* **Assigned task**
Set down again exactly the lines of the listing below that fall between the line holding "On the command" and the line holding "What time and", inclusive.

--- START ---

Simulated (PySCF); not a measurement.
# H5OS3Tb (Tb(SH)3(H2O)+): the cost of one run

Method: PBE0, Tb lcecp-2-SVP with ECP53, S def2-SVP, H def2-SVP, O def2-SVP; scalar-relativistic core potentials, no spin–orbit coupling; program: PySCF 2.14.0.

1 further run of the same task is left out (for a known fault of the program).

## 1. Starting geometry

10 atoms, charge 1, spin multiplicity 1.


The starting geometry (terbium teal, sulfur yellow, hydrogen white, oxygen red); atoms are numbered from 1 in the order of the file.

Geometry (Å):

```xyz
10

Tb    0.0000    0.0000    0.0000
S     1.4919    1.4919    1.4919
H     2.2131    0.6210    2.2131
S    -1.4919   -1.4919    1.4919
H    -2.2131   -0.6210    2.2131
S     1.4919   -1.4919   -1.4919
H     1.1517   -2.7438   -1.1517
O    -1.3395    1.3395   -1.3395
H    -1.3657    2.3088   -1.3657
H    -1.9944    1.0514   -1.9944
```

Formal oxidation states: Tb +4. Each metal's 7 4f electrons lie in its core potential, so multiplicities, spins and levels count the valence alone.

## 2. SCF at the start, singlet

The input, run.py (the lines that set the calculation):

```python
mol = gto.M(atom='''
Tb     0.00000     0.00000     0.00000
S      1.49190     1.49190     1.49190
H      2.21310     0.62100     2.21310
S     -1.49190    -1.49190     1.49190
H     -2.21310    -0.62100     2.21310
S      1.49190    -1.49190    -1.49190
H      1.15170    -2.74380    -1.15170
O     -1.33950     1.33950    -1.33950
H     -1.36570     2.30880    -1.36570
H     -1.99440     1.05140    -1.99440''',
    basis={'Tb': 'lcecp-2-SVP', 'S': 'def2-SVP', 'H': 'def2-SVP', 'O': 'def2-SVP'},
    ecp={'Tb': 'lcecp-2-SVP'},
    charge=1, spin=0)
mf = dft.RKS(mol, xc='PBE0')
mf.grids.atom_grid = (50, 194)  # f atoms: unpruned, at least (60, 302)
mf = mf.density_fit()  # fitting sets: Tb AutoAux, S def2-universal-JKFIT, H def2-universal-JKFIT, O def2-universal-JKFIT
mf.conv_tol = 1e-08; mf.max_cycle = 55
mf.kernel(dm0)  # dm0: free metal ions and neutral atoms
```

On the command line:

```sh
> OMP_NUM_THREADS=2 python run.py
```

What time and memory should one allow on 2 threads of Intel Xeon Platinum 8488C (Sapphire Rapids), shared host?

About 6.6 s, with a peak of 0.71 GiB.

--- END ---

* **Written reply**
On the command line:

```sh
> OMP_NUM_THREADS=2 python run.py
```

What time and memory should one allow on 2 threads of Intel Xeon Platinum 8488C (Sapphire Rapids), shared host?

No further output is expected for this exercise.